● **DATASET ENTRIES**

++++++++++

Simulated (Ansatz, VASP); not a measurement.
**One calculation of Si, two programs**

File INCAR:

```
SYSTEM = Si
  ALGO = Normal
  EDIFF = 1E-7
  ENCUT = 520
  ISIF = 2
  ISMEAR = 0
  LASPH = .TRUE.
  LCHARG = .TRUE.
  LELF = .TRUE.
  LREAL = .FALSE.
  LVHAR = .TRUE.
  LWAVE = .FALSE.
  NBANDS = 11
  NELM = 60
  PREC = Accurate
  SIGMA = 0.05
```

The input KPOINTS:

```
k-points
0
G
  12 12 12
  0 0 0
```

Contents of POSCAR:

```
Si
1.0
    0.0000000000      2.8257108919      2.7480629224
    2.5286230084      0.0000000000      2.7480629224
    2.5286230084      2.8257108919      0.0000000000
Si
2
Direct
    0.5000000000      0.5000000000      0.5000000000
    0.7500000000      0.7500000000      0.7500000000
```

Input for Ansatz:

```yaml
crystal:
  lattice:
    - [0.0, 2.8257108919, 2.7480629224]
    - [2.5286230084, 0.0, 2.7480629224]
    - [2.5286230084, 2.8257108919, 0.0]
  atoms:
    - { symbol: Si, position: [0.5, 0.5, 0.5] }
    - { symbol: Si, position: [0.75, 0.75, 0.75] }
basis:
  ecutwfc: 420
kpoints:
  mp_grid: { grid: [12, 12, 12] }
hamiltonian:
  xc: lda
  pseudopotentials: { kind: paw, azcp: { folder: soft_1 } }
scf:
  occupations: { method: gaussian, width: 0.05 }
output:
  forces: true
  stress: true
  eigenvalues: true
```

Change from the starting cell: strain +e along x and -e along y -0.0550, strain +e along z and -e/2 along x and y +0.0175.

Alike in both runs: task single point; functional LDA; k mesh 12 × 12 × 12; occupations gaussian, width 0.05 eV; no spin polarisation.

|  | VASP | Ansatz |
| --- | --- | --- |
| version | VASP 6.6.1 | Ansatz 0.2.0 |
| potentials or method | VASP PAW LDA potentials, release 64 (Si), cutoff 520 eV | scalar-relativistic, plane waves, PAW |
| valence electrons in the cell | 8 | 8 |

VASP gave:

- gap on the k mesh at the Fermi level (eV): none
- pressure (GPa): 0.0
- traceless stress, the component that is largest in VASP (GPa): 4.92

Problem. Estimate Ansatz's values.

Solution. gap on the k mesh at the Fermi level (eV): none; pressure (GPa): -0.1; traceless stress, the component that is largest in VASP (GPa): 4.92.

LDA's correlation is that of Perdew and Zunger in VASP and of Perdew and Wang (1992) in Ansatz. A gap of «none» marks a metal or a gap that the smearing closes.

++++++++++

● **WORK INSTRUCTION**
From the opening line of the data above through the line holding "Change from the", give every line again exactly as it stands.

● **WORKED SOLUTION**
Simulated (Ansatz, VASP); not a measurement.
**One calculation of Si, two programs**

File INCAR:

```
SYSTEM = Si
  ALGO = Normal
  EDIFF = 1E-7
  ENCUT = 520
  ISIF = 2
  ISMEAR = 0
  LASPH = .TRUE.
  LCHARG = .TRUE.
  LELF = .TRUE.
  LREAL = .FALSE.
  LVHAR = .TRUE.
  LWAVE = .FALSE.
  NBANDS = 11
  NELM = 60
  PREC = Accurate
  SIGMA = 0.05
```

The input KPOINTS:

```
k-points
0
G
  12 12 12
  0 0 0
```

Contents of POSCAR:

```
Si
1.0
    0.0000000000      2.8257108919      2.7480629224
    2.5286230084      0.0000000000      2.7480629224
    2.5286230084      2.8257108919      0.0000000000
Si
2
Direct
    0.5000000000      0.5000000000      0.5000000000
    0.7500000000      0.7500000000      0.7500000000
```

Input for Ansatz:

```yaml
crystal:
  lattice:
    - [0.0, 2.8257108919, 2.7480629224]
    - [2.5286230084, 0.0, 2.7480629224]
    - [2.5286230084, 2.8257108919, 0.0]
  atoms:
    - { symbol: Si, position: [0.5, 0.5, 0.5] }
    - { symbol: Si, position: [0.75, 0.75, 0.75] }
basis:
  ecutwfc: 420
kpoints:
  mp_grid: { grid: [12, 12, 12] }
hamiltonian:
  xc: lda
  pseudopotentials: { kind: paw, azcp: { folder: soft_1 } }
scf:
  occupations: { method: gaussian, width: 0.05 }
output:
  forces: true
  stress: true
  eigenvalues: true
```

Change from the starting cell: strain +e along x and -e along y -0.0550, strain +e along z and -e/2 along x and y +0.0175.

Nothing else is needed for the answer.